--- Given information ---
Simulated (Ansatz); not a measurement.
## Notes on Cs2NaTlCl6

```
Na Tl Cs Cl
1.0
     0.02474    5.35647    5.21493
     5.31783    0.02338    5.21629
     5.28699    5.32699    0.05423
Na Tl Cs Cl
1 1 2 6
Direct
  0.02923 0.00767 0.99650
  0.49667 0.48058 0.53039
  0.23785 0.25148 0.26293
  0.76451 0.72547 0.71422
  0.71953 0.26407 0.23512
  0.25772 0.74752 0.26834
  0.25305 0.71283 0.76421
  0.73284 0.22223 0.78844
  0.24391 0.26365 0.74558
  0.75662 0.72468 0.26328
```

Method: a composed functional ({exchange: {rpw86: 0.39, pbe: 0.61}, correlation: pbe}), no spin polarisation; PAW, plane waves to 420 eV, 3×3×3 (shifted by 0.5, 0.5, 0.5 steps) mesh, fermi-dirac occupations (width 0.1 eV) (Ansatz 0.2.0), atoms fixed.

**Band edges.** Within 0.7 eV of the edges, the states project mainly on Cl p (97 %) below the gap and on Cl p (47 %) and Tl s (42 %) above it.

--- Work task ---
Please return the lines above exactly, from the first one down to the line with "Method: a composed", and stop after that line.

--- Response ---
Simulated (Ansatz); not a measurement.
## Notes on Cs2NaTlCl6

```
Na Tl Cs Cl
1.0
     0.02474    5.35647    5.21493
     5.31783    0.02338    5.21629
     5.28699    5.32699    0.05423
Na Tl Cs Cl
1 1 2 6
Direct
  0.02923 0.00767 0.99650
  0.49667 0.48058 0.53039
  0.23785 0.25148 0.26293
  0.76451 0.72547 0.71422
  0.71953 0.26407 0.23512
  0.25772 0.74752 0.26834
  0.25305 0.71283 0.76421
  0.73284 0.22223 0.78844
  0.24391 0.26365 0.74558
  0.75662 0.72468 0.26328
```

Method: a composed functional ({exchange: {rpw86: 0.39, pbe: 0.61}, correlation: pbe}), no spin polarisation; PAW, plane waves to 420 eV, 3×3×3 (shifted by 0.5, 0.5, 0.5 steps) mesh, fermi-dirac occupations (width 0.1 eV) (Ansatz 0.2.0), atoms fixed.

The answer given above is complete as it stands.